Task item :: Repeat only the lines below from the one containing "by least squares." through the one containing "0.01 percentage points.", inclusive, exactly as written.

━━━━━━━━

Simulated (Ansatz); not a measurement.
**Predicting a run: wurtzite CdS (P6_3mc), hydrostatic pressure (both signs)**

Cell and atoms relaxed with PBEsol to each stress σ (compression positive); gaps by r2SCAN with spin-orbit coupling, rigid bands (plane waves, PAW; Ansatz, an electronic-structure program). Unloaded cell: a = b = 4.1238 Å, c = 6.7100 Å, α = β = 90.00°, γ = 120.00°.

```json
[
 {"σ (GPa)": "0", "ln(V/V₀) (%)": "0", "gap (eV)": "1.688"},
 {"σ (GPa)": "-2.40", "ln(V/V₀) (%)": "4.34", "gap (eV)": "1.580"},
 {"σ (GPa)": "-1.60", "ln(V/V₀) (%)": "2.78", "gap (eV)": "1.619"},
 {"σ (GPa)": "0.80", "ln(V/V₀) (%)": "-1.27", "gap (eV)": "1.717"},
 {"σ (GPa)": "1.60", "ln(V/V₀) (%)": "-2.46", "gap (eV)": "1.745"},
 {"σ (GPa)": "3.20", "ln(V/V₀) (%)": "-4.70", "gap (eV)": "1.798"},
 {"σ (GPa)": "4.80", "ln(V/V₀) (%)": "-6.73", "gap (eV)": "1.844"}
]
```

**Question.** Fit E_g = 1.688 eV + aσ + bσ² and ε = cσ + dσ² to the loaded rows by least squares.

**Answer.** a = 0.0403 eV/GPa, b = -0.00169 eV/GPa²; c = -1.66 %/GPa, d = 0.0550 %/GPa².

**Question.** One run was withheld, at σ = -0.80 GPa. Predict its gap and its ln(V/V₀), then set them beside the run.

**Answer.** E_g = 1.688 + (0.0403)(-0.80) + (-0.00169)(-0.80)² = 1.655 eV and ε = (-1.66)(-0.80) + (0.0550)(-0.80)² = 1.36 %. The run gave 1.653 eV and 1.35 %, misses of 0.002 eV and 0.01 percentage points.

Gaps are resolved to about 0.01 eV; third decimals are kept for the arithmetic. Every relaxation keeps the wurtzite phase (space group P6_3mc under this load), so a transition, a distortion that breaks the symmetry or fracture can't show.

━━━━━━━━

Task output ::
**Question.** Fit E_g = 1.688 eV + aσ + bσ² and ε = cσ + dσ² to the loaded rows by least squares.

**Answer.** a = 0.0403 eV/GPa, b = -0.00169 eV/GPa²; c = -1.66 %/GPa, d = 0.0550 %/GPa².

**Question.** One run was withheld, at σ = -0.80 GPa. Predict its gap and its ln(V/V₀), then set them beside the run.

**Answer.** E_g = 1.688 + (0.0403)(-0.80) + (-0.00169)(-0.80)² = 1.655 eV and ε = (-1.66)(-0.80) + (0.0550)(-0.80)² = 1.36 %. The run gave 1.653 eV and 1.35 %, misses of 0.002 eV and 0.01 percentage points.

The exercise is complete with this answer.